### Assigned task:
From the first record to the last, write each one out again exactly.

◆ ◆ ◆ ◆

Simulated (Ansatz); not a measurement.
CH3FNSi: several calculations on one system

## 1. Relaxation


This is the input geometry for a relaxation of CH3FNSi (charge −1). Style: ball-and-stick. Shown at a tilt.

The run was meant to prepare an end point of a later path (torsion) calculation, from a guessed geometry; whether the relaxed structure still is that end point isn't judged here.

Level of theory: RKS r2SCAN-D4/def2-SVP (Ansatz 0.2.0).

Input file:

◆ ◆ ◆ ◆

### Exercise answer:
Simulated (Ansatz); not a measurement.
CH3FNSi: several calculations on one system

## 1. Relaxation


This is the input geometry for a relaxation of CH3FNSi (charge −1). Style: ball-and-stick. Shown at a tilt.

The run was meant to prepare an end point of a later path (torsion) calculation, from a guessed geometry; whether the relaxed structure still is that end point isn't judged here.

Level of theory: RKS r2SCAN-D4/def2-SVP (Ansatz 0.2.0).

Input file:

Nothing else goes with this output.